- Dataset
/---

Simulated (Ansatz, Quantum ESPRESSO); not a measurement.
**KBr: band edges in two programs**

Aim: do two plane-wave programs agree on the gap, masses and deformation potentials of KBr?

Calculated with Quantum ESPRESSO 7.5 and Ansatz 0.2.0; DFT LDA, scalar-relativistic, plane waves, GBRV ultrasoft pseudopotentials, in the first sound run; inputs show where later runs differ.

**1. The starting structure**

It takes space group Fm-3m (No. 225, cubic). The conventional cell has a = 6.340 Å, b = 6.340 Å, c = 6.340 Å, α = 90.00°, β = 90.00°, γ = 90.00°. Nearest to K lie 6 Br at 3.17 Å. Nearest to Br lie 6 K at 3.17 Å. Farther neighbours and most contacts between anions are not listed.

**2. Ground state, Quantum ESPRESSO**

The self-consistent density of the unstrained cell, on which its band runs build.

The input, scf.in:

\---

Go through the listing and print each line exactly as it appears.

- Response box
Simulated (Ansatz, Quantum ESPRESSO); not a measurement.
**KBr: band edges in two programs**

Aim: do two plane-wave programs agree on the gap, masses and deformation potentials of KBr?

Calculated with Quantum ESPRESSO 7.5 and Ansatz 0.2.0; DFT LDA, scalar-relativistic, plane waves, GBRV ultrasoft pseudopotentials, in the first sound run; inputs show where later runs differ.

**1. The starting structure**

It takes space group Fm-3m (No. 225, cubic). The conventional cell has a = 6.340 Å, b = 6.340 Å, c = 6.340 Å, α = 90.00°, β = 90.00°, γ = 90.00°. Nearest to K lie 6 Br at 3.17 Å. Nearest to Br lie 6 K at 3.17 Å. Farther neighbours and most contacts between anions are not listed.

**2. Ground state, Quantum ESPRESSO**

The self-consistent density of the unstrained cell, on which its band runs build.

The input, scf.in:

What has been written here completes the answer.